- - -

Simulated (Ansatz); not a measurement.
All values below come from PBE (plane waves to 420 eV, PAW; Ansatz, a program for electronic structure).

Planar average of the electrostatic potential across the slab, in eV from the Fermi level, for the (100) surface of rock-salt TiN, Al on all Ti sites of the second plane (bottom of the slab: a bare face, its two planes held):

- - -

● **EXERCISE**
What the exercise needs is every record again, word for word.

● **EXERCISE RESPONSE**
Simulated (Ansatz); not a measurement.
All values below come from PBE (plane waves to 420 eV, PAW; Ansatz, a program for electronic structure).

Planar average of the electrostatic potential across the slab, in eV from the Fermi level, for the (100) surface of rock-salt TiN, Al on all Ti sites of the second plane (bottom of the slab: a bare face, its two planes held):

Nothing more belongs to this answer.